◆ Work task
The response should be the lines of the data, starting at the first and ending at the one that contains "Bonds are judged", copied without change.

◆ Data records
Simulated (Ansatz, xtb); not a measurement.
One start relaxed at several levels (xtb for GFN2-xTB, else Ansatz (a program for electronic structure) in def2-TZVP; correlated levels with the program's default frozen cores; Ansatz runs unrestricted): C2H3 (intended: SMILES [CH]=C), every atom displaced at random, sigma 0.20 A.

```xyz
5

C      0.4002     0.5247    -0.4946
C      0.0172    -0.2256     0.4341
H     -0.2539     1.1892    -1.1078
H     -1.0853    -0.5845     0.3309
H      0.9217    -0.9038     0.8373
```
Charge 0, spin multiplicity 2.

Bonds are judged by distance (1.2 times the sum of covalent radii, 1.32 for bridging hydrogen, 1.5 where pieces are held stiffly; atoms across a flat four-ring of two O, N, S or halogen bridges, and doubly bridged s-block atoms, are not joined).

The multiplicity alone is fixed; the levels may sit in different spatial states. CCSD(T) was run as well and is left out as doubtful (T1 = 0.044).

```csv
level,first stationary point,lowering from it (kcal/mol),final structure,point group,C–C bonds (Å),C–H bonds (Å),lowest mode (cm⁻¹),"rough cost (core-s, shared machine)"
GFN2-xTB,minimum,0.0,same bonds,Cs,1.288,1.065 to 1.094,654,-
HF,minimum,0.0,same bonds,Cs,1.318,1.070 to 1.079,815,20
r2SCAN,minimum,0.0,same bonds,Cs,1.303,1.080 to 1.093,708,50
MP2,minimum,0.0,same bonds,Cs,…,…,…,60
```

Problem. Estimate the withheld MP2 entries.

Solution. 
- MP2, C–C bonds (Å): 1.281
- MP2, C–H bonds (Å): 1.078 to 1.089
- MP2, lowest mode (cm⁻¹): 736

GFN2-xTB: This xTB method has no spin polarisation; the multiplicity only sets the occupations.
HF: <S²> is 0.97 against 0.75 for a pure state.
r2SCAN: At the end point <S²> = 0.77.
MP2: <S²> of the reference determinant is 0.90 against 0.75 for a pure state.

◆ Solution
Simulated (Ansatz, xtb); not a measurement.
One start relaxed at several levels (xtb for GFN2-xTB, else Ansatz (a program for electronic structure) in def2-TZVP; correlated levels with the program's default frozen cores; Ansatz runs unrestricted): C2H3 (intended: SMILES [CH]=C), every atom displaced at random, sigma 0.20 A.

```xyz
5

C      0.4002     0.5247    -0.4946
C      0.0172    -0.2256     0.4341
H     -0.2539     1.1892    -1.1078
H     -1.0853    -0.5845     0.3309
H      0.9217    -0.9038     0.8373
```
Charge 0, spin multiplicity 2.

Bonds are judged by distance (1.2 times the sum of covalent radii, 1.32 for bridging hydrogen, 1.5 where pieces are held stiffly; atoms across a flat four-ring of two O, N, S or halogen bridges, and doubly bridged s-block atoms, are not joined).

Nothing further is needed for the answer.